<<<<

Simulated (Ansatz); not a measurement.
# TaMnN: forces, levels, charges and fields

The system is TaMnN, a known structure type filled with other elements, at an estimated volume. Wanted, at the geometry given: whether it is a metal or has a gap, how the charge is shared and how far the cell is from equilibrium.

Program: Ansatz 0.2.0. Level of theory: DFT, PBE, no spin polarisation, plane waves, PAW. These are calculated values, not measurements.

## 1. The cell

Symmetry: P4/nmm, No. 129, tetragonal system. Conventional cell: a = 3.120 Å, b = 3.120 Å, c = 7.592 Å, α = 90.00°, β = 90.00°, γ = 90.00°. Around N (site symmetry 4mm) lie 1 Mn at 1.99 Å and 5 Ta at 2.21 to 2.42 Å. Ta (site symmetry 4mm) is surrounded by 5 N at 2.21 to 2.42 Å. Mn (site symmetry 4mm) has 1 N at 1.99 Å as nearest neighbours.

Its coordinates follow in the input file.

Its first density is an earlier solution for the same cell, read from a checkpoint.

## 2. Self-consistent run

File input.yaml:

>>>>

* _Brief_: What you give back should be exactly the lines of the data above from the line with "Program: Ansatz 0.2.0." through the line with "## 2. Self-consistent run", both of those included, and nothing more.

* _Answer section_:
Program: Ansatz 0.2.0. Level of theory: DFT, PBE, no spin polarisation, plane waves, PAW. These are calculated values, not measurements.

## 1. The cell

Symmetry: P4/nmm, No. 129, tetragonal system. Conventional cell: a = 3.120 Å, b = 3.120 Å, c = 7.592 Å, α = 90.00°, β = 90.00°, γ = 90.00°. Around N (site symmetry 4mm) lie 1 Mn at 1.99 Å and 5 Ta at 2.21 to 2.42 Å. Ta (site symmetry 4mm) is surrounded by 5 N at 2.21 to 2.42 Å. Mn (site symmetry 4mm) has 1 N at 1.99 Å as nearest neighbours.

Its coordinates follow in the input file.

Its first density is an earlier solution for the same cell, read from a checkpoint.

## 2. Self-consistent run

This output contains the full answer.